§ REQUIREMENT: Extract, without alteration, each line from the start of the listing to the line bearing "# BaMg2Li2Rb2, BLYP".

§ RECORDS SHOWN:

════

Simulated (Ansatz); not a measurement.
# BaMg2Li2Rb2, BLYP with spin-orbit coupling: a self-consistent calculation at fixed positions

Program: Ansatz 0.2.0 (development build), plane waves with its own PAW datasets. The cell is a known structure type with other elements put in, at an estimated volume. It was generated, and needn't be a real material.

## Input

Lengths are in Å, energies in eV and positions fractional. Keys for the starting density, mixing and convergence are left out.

════

§ EXERCISE RESULT:
Simulated (Ansatz); not a measurement.
# BaMg2Li2Rb2, BLYP with spin-orbit coupling: a self-consistent calculation at fixed positions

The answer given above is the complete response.